[Start of section]

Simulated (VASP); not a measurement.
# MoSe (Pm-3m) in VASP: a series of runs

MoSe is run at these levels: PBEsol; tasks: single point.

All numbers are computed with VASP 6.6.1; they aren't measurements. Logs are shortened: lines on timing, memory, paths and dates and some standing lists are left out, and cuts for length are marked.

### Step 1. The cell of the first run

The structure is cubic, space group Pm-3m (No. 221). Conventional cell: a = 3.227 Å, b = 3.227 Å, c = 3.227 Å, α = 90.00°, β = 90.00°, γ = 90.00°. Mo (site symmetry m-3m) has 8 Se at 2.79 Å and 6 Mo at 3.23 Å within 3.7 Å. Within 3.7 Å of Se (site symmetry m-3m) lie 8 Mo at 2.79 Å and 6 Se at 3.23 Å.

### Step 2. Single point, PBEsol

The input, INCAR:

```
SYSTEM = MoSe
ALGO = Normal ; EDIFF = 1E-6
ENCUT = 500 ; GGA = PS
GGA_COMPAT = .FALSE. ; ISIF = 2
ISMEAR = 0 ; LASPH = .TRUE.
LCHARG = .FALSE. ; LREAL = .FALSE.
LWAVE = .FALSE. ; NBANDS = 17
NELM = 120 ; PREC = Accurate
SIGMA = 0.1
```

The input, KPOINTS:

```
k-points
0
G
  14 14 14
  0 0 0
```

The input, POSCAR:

[End of section]

- REQUIREMENT:
Set down, exactly and completely, all of the material.

- EXERCISE OUTPUT:
Simulated (VASP); not a measurement.
# MoSe (Pm-3m) in VASP: a series of runs

MoSe is run at these levels: PBEsol; tasks: single point.

All numbers are computed with VASP 6.6.1; they aren't measurements. Logs are shortened: lines on timing, memory, paths and dates and some standing lists are left out, and cuts for length are marked.

### Step 1. The cell of the first run

The structure is cubic, space group Pm-3m (No. 221). Conventional cell: a = 3.227 Å, b = 3.227 Å, c = 3.227 Å, α = 90.00°, β = 90.00°, γ = 90.00°. Mo (site symmetry m-3m) has 8 Se at 2.79 Å and 6 Mo at 3.23 Å within 3.7 Å. Within 3.7 Å of Se (site symmetry m-3m) lie 8 Mo at 2.79 Å and 6 Se at 3.23 Å.

### Step 2. Single point, PBEsol

The input, INCAR:

```
SYSTEM = MoSe
ALGO = Normal ; EDIFF = 1E-6
ENCUT = 500 ; GGA = PS
GGA_COMPAT = .FALSE. ; ISIF = 2
ISMEAR = 0 ; LASPH = .TRUE.
LCHARG = .FALSE. ; LREAL = .FALSE.
LWAVE = .FALSE. ; NBANDS = 17
NELM = 120 ; PREC = Accurate
SIGMA = 0.1
```

The input, KPOINTS:

```
k-points
0
G
  14 14 14
  0 0 0
```

The input, POSCAR:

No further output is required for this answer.